**RECORDS SHOWN:**

# # # # #

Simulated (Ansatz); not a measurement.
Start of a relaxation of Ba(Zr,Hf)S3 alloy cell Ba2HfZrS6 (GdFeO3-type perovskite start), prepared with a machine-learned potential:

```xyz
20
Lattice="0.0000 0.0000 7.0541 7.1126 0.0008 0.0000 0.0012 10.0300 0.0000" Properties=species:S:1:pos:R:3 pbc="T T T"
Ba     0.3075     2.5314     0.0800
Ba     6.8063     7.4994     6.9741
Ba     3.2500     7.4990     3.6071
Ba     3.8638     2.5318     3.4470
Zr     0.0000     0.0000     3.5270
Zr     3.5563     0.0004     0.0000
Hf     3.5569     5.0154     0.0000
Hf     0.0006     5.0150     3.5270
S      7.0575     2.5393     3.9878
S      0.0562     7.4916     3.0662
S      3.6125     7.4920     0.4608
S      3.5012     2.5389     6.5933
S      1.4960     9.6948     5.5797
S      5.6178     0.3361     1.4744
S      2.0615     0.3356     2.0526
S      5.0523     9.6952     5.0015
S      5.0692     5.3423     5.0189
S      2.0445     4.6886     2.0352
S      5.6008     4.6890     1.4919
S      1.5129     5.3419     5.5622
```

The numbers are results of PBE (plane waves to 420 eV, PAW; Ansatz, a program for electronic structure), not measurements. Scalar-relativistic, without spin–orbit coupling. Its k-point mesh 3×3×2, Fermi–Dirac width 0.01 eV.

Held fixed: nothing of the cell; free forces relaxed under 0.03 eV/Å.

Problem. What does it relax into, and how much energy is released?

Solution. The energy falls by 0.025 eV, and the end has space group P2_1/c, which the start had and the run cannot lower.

# # # # #

Could you reproduce exactly the lines of the entries above, from the one with "The numbers are" through the one with "Problem. What does", and nothing else?

**YOUR SOLUTION:**
The numbers are results of PBE (plane waves to 420 eV, PAW; Ansatz, a program for electronic structure), not measurements. Scalar-relativistic, without spin–orbit coupling. Its k-point mesh 3×3×2, Fermi–Dirac width 0.01 eV.

Held fixed: nothing of the cell; free forces relaxed under 0.03 eV/Å.

Problem. What does it relax into, and how much energy is released?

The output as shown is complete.